→ **ACTIVITY**: Please return the whole listing, character for character.

→ **GIVEN ENTRIES**:
+++

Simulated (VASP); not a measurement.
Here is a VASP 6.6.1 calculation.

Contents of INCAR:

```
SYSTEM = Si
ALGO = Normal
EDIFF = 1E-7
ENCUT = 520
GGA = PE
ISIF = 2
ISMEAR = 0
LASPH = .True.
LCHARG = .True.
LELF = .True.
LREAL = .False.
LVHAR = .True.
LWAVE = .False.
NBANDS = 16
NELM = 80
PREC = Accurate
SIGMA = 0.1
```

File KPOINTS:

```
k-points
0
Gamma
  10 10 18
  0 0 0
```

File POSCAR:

+++

→ **EXERCISE SOLUTION**:
Simulated (VASP); not a measurement.
Here is a VASP 6.6.1 calculation.

Contents of INCAR:

```
SYSTEM = Si
ALGO = Normal
EDIFF = 1E-7
ENCUT = 520
GGA = PE
ISIF = 2
ISMEAR = 0
LASPH = .True.
LCHARG = .True.
LELF = .True.
LREAL = .False.
LVHAR = .True.
LWAVE = .False.
NBANDS = 16
NELM = 80
PREC = Accurate
SIGMA = 0.1
```

File KPOINTS:

```
k-points
0
Gamma
  10 10 18
  0 0 0
```

File POSCAR:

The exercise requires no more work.